:: RECORD EXCERPTS
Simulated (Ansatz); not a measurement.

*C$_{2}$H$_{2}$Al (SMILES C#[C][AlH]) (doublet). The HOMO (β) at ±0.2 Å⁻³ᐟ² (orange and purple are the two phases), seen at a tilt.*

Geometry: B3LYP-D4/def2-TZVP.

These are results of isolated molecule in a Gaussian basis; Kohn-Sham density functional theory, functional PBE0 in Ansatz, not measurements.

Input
::::

**REQUIRED ACTION:**
Every line of the material above should be transcribed as it stands.

**TASK OUTPUT:**
Simulated (Ansatz); not a measurement.

*C$_{2}$H$_{2}$Al (SMILES C#[C][AlH]) (doublet). The HOMO (β) at ±0.2 Å⁻³ᐟ² (orange and purple are the two phases), seen at a tilt.*

Geometry: B3LYP-D4/def2-TZVP.

These are results of isolated molecule in a Gaussian basis; Kohn-Sham density functional theory, functional PBE0 in Ansatz, not measurements.

Input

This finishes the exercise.